■ Work task ■
Each entry below should be printed exactly as given.

■ Data listing ■
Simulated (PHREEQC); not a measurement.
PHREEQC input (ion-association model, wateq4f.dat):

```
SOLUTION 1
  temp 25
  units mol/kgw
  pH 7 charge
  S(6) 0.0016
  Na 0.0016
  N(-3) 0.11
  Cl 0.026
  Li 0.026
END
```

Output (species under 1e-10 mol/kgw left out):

■ Exercise response ■
Simulated (PHREEQC); not a measurement.
PHREEQC input (ion-association model, wateq4f.dat):

```
SOLUTION 1
  temp 25
  units mol/kgw
  pH 7 charge
  S(6) 0.0016
  Na 0.0016
  N(-3) 0.11
  Cl 0.026
  Li 0.026
END
```

Output (species under 1e-10 mol/kgw left out):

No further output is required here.